● REQUIRED ACTION
Below are records; reproduce exactly the lines from the first through the one containing "c = 4.690 Å?".

● EXTRACTED ENTRIES
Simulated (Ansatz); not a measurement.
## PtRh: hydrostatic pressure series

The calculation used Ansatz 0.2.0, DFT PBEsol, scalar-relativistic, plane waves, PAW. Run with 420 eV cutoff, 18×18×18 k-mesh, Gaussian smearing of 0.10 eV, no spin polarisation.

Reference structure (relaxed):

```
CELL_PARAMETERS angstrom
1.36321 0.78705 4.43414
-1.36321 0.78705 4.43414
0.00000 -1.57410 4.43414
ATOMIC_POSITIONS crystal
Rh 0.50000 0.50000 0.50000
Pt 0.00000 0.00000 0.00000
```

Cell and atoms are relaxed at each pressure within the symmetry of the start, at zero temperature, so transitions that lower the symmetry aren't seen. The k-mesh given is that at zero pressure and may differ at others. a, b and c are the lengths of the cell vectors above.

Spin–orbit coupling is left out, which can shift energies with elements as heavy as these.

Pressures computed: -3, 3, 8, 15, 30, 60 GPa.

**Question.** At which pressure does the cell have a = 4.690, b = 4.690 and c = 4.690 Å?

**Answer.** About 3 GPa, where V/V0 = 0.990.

● WRITTEN SOLUTION
Simulated (Ansatz); not a measurement.
## PtRh: hydrostatic pressure series

The calculation used Ansatz 0.2.0, DFT PBEsol, scalar-relativistic, plane waves, PAW. Run with 420 eV cutoff, 18×18×18 k-mesh, Gaussian smearing of 0.10 eV, no spin polarisation.

Reference structure (relaxed):

```
CELL_PARAMETERS angstrom
1.36321 0.78705 4.43414
-1.36321 0.78705 4.43414
0.00000 -1.57410 4.43414
ATOMIC_POSITIONS crystal
Rh 0.50000 0.50000 0.50000
Pt 0.00000 0.00000 0.00000
```

Cell and atoms are relaxed at each pressure within the symmetry of the start, at zero temperature, so transitions that lower the symmetry aren't seen. The k-mesh given is that at zero pressure and may differ at others. a, b and c are the lengths of the cell vectors above.

Spin–orbit coupling is left out, which can shift energies with elements as heavy as these.

Pressures computed: -3, 3, 8, 15, 30, 60 GPa.

**Question.** At which pressure does the cell have a = 4.690, b = 4.690 and c = 4.690 Å?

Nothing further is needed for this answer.